**Activity**
Lines from the first one down to the one containing "sample of isomers**" in the data below are the only ones needed; please return them exactly, both ends included.

**Records shown**
Start of Block
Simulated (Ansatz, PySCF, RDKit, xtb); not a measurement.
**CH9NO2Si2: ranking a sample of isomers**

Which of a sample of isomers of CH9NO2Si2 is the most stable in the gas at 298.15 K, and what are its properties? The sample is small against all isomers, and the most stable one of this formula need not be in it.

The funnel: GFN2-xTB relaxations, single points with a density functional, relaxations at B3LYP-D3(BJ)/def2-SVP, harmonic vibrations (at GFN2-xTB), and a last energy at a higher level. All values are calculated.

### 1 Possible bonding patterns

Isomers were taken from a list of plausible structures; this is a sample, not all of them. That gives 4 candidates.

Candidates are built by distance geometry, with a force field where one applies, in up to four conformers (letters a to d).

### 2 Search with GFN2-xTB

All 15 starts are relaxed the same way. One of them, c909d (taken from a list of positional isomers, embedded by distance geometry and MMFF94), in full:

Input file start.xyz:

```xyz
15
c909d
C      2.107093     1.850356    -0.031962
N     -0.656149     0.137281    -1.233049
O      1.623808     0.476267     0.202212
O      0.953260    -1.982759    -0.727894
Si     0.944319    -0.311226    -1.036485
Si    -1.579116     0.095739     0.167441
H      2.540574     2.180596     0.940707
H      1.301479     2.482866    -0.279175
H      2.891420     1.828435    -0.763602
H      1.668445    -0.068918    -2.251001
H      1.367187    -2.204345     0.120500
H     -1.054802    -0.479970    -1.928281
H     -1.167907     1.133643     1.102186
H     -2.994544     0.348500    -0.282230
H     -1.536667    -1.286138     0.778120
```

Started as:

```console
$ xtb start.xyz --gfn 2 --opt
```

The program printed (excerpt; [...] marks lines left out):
End of Block

**Expected answer**
Simulated (Ansatz, PySCF, RDKit, xtb); not a measurement.
**CH9NO2Si2: ranking a sample of isomers**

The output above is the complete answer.